- _Required action_
Nothing but the data, repeated exactly, belongs in the answer.

- _The data_
——

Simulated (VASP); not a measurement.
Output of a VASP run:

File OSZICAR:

——

- _Task response_
Simulated (VASP); not a measurement.
Output of a VASP run:

File OSZICAR:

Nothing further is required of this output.